Exercise>
How do the lines below between the ones holding "Aim: the absorption" and "## 1. Set-up", inclusive, read? Give them again exactly, with no other lines.

------ Entries supplied ------
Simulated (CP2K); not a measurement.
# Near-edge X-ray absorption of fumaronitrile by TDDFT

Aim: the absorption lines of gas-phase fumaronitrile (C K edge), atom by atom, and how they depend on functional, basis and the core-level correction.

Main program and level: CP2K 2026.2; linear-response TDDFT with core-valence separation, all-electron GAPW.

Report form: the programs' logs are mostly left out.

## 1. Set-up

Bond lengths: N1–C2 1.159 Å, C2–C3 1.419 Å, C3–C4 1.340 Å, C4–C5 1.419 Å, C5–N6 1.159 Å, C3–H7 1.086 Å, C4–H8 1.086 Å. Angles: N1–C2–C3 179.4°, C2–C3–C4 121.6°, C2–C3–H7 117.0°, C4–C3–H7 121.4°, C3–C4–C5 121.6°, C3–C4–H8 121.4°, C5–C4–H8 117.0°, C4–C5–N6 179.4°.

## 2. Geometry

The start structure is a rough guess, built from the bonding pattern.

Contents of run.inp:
------

Task output>
Aim: the absorption lines of gas-phase fumaronitrile (C K edge), atom by atom, and how they depend on functional, basis and the core-level correction.

Main program and level: CP2K 2026.2; linear-response TDDFT with core-valence separation, all-electron GAPW.

Report form: the programs' logs are mostly left out.

## 1. Set-up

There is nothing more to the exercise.